◆ Data excerpts ◆

######

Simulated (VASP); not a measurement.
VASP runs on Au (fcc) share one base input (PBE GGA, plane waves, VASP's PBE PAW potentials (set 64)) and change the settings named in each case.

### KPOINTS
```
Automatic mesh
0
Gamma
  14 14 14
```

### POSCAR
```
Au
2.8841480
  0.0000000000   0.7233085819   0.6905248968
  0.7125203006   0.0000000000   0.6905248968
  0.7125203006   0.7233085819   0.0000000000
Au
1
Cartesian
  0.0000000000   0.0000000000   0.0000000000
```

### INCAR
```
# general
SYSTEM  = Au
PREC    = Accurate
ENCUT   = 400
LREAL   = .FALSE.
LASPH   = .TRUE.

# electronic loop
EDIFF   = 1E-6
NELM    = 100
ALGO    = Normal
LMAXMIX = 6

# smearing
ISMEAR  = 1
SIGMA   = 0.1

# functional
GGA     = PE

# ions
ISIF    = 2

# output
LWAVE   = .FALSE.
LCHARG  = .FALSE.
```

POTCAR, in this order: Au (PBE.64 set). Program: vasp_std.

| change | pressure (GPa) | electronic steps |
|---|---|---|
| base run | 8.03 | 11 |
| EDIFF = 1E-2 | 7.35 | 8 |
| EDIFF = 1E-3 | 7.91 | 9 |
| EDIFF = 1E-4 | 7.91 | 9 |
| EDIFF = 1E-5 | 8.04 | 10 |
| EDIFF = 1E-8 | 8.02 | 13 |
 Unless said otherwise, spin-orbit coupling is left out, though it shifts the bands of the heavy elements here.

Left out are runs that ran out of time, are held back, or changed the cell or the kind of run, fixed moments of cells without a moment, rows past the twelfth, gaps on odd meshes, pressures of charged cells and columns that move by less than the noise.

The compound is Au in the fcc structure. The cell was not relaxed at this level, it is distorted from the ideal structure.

######

◆ Exercise ◆
Return exactly the lines that run from the top of the listing above to the line containing "Left out are", please, keeping both end lines and leaving out everything else.

◆ Worked solution ◆
Simulated (VASP); not a measurement.
VASP runs on Au (fcc) share one base input (PBE GGA, plane waves, VASP's PBE PAW potentials (set 64)) and change the settings named in each case.

### KPOINTS
```
Automatic mesh
0
Gamma
  14 14 14
```

### POSCAR
```
Au
2.8841480
  0.0000000000   0.7233085819   0.6905248968
  0.7125203006   0.0000000000   0.6905248968
  0.7125203006   0.7233085819   0.0000000000
Au
1
Cartesian
  0.0000000000   0.0000000000   0.0000000000
```

### INCAR
```
# general
SYSTEM  = Au
PREC    = Accurate
ENCUT   = 400
LREAL   = .FALSE.
LASPH   = .TRUE.

# electronic loop
EDIFF   = 1E-6
NELM    = 100
ALGO    = Normal
LMAXMIX = 6

# smearing
ISMEAR  = 1
SIGMA   = 0.1

# functional
GGA     = PE

# ions
ISIF    = 2

# output
LWAVE   = .FALSE.
LCHARG  = .FALSE.
```

POTCAR, in this order: Au (PBE.64 set). Program: vasp_std.

| change | pressure (GPa) | electronic steps |
|---|---|---|
| base run | 8.03 | 11 |
| EDIFF = 1E-2 | 7.35 | 8 |
| EDIFF = 1E-3 | 7.91 | 9 |
| EDIFF = 1E-4 | 7.91 | 9 |
| EDIFF = 1E-5 | 8.04 | 10 |
| EDIFF = 1E-8 | 8.02 | 13 |
 Unless said otherwise, spin-orbit coupling is left out, though it shifts the bands of the heavy elements here.

Left out are runs that ran out of time, are held back, or changed the cell or the kind of run, fixed moments of cells without a moment, rows past the twelfth, gaps on odd meshes, pressures of charged cells and columns that move by less than the noise.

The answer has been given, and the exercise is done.